= Work request =
Return the entire listing exactly, leaving nothing out.

Provided records START

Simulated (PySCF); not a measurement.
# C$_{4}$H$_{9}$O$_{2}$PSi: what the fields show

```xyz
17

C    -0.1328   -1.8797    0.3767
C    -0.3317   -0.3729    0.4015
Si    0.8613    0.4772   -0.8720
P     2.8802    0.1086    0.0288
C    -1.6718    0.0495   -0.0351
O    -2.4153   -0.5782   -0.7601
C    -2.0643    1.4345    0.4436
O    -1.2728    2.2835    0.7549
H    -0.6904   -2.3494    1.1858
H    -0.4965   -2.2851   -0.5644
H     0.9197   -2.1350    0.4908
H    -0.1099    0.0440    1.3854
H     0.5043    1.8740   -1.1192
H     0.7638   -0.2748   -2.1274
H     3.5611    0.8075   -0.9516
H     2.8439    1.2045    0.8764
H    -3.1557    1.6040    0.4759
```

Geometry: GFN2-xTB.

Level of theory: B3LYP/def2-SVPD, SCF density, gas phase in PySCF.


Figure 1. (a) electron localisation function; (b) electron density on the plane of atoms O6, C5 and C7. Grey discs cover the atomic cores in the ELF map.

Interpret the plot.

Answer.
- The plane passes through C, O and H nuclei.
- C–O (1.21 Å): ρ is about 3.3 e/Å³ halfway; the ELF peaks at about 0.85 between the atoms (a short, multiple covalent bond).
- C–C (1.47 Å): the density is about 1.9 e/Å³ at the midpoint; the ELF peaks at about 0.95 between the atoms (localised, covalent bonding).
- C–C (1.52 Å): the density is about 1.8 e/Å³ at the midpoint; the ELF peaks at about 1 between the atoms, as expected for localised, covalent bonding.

Provided records END

= Exercise response =
Simulated (PySCF); not a measurement.
# C$_{4}$H$_{9}$O$_{2}$PSi: what the fields show

```xyz
17

C    -0.1328   -1.8797    0.3767
C    -0.3317   -0.3729    0.4015
Si    0.8613    0.4772   -0.8720
P     2.8802    0.1086    0.0288
C    -1.6718    0.0495   -0.0351
O    -2.4153   -0.5782   -0.7601
C    -2.0643    1.4345    0.4436
O    -1.2728    2.2835    0.7549
H    -0.6904   -2.3494    1.1858
H    -0.4965   -2.2851   -0.5644
H     0.9197   -2.1350    0.4908
H    -0.1099    0.0440    1.3854
H     0.5043    1.8740   -1.1192
H     0.7638   -0.2748   -2.1274
H     3.5611    0.8075   -0.9516
H     2.8439    1.2045    0.8764
H    -3.1557    1.6040    0.4759
```

Geometry: GFN2-xTB.

Level of theory: B3LYP/def2-SVPD, SCF density, gas phase in PySCF.


Figure 1. (a) electron localisation function; (b) electron density on the plane of atoms O6, C5 and C7. Grey discs cover the atomic cores in the ELF map.

Interpret the plot.

Answer.
- The plane passes through C, O and H nuclei.
- C–O (1.21 Å): ρ is about 3.3 e/Å³ halfway; the ELF peaks at about 0.85 between the atoms (a short, multiple covalent bond).
- C–C (1.47 Å): the density is about 1.9 e/Å³ at the midpoint; the ELF peaks at about 0.95 between the atoms (localised, covalent bonding).
- C–C (1.52 Å): the density is about 1.8 e/Å³ at the midpoint; the ELF peaks at about 1 between the atoms, as expected for localised, covalent bonding.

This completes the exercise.